## Requirement
The full listing below should be returned without a single change.

## Extracted material
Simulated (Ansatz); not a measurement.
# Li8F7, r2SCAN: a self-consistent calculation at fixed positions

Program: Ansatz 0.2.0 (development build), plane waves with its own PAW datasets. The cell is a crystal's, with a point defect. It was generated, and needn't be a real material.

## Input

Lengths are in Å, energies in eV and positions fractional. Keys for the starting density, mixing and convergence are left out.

## Exercise answer
Simulated (Ansatz); not a measurement.
# Li8F7, r2SCAN: a self-consistent calculation at fixed positions

Program: Ansatz 0.2.0 (development build), plane waves with its own PAW datasets. The cell is a crystal's, with a point defect. It was generated, and needn't be a real material.

## Input

Lengths are in Å, energies in eV and positions fractional. Keys for the starting density, mixing and convergence are left out.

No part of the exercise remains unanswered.